§ **DATASET**:
= Beginning of Section =

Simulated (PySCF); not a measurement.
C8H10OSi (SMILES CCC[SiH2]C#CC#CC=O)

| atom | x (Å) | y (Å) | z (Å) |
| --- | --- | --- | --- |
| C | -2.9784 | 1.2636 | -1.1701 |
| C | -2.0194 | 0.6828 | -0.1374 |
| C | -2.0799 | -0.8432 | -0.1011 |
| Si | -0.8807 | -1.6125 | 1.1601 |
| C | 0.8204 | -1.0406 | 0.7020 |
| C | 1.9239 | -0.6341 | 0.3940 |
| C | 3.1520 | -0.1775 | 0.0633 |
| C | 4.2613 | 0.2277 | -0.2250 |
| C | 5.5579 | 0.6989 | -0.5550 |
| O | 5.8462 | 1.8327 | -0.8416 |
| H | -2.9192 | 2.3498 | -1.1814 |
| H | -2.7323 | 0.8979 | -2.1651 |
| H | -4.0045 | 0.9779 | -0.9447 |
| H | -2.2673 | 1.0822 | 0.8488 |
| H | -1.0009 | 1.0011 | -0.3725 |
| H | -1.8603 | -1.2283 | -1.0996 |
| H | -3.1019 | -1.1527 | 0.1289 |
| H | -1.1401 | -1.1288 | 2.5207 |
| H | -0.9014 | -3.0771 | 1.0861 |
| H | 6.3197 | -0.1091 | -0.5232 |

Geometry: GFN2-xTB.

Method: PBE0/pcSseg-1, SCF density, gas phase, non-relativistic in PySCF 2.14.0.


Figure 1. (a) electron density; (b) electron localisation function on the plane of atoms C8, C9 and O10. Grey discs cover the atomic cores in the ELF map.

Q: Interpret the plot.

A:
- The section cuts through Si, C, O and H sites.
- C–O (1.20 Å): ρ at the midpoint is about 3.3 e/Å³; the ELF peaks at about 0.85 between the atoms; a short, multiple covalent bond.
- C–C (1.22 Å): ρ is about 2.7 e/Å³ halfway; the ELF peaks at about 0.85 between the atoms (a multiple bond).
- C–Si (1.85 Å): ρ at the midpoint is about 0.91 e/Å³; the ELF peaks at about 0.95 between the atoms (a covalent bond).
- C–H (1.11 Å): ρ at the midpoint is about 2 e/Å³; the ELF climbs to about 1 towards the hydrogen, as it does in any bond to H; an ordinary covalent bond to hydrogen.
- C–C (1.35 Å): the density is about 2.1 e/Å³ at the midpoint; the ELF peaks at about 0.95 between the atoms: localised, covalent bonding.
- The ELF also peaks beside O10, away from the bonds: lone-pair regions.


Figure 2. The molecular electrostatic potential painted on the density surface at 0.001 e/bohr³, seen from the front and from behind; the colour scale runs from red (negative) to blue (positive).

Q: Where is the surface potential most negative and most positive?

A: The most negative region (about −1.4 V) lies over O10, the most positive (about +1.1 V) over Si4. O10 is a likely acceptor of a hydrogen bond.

= End of Section =

§ **BRIEF**: All lines from the first line of the listing above through the line containing "Figure 2. The" are to be retyped exactly. Leave out any other line.

§ **WORKED SOLUTION**:
Simulated (PySCF); not a measurement.
C8H10OSi (SMILES CCC[SiH2]C#CC#CC=O)

| atom | x (Å) | y (Å) | z (Å) |
| --- | --- | --- | --- |
| C | -2.9784 | 1.2636 | -1.1701 |
| C | -2.0194 | 0.6828 | -0.1374 |
| C | -2.0799 | -0.8432 | -0.1011 |
| Si | -0.8807 | -1.6125 | 1.1601 |
| C | 0.8204 | -1.0406 | 0.7020 |
| C | 1.9239 | -0.6341 | 0.3940 |
| C | 3.1520 | -0.1775 | 0.0633 |
| C | 4.2613 | 0.2277 | -0.2250 |
| C | 5.5579 | 0.6989 | -0.5550 |
| O | 5.8462 | 1.8327 | -0.8416 |
| H | -2.9192 | 2.3498 | -1.1814 |
| H | -2.7323 | 0.8979 | -2.1651 |
| H | -4.0045 | 0.9779 | -0.9447 |
| H | -2.2673 | 1.0822 | 0.8488 |
| H | -1.0009 | 1.0011 | -0.3725 |
| H | -1.8603 | -1.2283 | -1.0996 |
| H | -3.1019 | -1.1527 | 0.1289 |
| H | -1.1401 | -1.1288 | 2.5207 |
| H | -0.9014 | -3.0771 | 1.0861 |
| H | 6.3197 | -0.1091 | -0.5232 |

Geometry: GFN2-xTB.

Method: PBE0/pcSseg-1, SCF density, gas phase, non-relativistic in PySCF 2.14.0.


Figure 1. (a) electron density; (b) electron localisation function on the plane of atoms C8, C9 and O10. Grey discs cover the atomic cores in the ELF map.

Q: Interpret the plot.

A:
- The section cuts through Si, C, O and H sites.
- C–O (1.20 Å): ρ at the midpoint is about 3.3 e/Å³; the ELF peaks at about 0.85 between the atoms; a short, multiple covalent bond.
- C–C (1.22 Å): ρ is about 2.7 e/Å³ halfway; the ELF peaks at about 0.85 between the atoms (a multiple bond).
- C–Si (1.85 Å): ρ at the midpoint is about 0.91 e/Å³; the ELF peaks at about 0.95 between the atoms (a covalent bond).
- C–H (1.11 Å): ρ at the midpoint is about 2 e/Å³; the ELF climbs to about 1 towards the hydrogen, as it does in any bond to H; an ordinary covalent bond to hydrogen.
- C–C (1.35 Å): the density is about 2.1 e/Å³ at the midpoint; the ELF peaks at about 0.95 between the atoms: localised, covalent bonding.
- The ELF also peaks beside O10, away from the bonds: lone-pair regions.


Figure 2. The molecular electrostatic potential painted on the density surface at 0.001 e/bohr³, seen from the front and from behind; the colour scale runs from red (negative) to blue (positive).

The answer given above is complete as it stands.